> [Assignment]:
Every line of the data below is to be retyped exactly.

> [Record set]:
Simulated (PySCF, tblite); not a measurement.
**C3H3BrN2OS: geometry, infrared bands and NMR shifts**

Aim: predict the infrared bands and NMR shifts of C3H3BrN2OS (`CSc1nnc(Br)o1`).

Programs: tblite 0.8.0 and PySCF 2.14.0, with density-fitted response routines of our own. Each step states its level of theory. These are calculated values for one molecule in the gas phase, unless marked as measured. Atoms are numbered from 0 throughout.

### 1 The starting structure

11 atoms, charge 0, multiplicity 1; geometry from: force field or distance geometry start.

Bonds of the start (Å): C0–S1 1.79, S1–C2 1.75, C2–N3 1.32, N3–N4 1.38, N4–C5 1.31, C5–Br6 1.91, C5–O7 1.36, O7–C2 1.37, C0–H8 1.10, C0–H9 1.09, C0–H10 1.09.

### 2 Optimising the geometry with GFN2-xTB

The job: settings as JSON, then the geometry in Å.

> [Task answer]:
Simulated (PySCF, tblite); not a measurement.
**C3H3BrN2OS: geometry, infrared bands and NMR shifts**

Aim: predict the infrared bands and NMR shifts of C3H3BrN2OS (`CSc1nnc(Br)o1`).

Programs: tblite 0.8.0 and PySCF 2.14.0, with density-fitted response routines of our own. Each step states its level of theory. These are calculated values for one molecule in the gas phase, unless marked as measured. Atoms are numbered from 0 throughout.

### 1 The starting structure

11 atoms, charge 0, multiplicity 1; geometry from: force field or distance geometry start.

Bonds of the start (Å): C0–S1 1.79, S1–C2 1.75, C2–N3 1.32, N3–N4 1.38, N4–C5 1.31, C5–Br6 1.91, C5–O7 1.36, O7–C2 1.37, C0–H8 1.10, C0–H9 1.09, C0–H10 1.09.

### 2 Optimising the geometry with GFN2-xTB

The job: settings as JSON, then the geometry in Å.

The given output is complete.